■ Information ■
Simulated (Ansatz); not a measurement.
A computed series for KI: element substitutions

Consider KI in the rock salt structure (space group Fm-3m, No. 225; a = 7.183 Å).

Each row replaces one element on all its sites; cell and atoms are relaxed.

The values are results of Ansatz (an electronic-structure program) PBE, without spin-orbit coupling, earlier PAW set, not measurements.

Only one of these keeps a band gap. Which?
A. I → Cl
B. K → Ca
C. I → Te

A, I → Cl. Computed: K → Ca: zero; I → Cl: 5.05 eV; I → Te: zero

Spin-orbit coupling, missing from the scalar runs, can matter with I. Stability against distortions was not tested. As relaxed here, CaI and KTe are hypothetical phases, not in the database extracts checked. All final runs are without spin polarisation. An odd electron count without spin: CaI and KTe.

■ Assignment ■
Everything from the line with "A computed series" through the line with "A, I → Cl. Computed: K" should be written out exactly as it appears above, end lines included, and nothing outside that range.

■ Exercise solution ■
A computed series for KI: element substitutions

Consider KI in the rock salt structure (space group Fm-3m, No. 225; a = 7.183 Å).

Each row replaces one element on all its sites; cell and atoms are relaxed.

The values are results of Ansatz (an electronic-structure program) PBE, without spin-orbit coupling, earlier PAW set, not measurements.

Only one of these keeps a band gap. Which?
A. I → Cl
B. K → Ca
C. I → Te

A, I → Cl. Computed: K → Ca: zero; I → Cl: 5.05 eV; I → Te: zero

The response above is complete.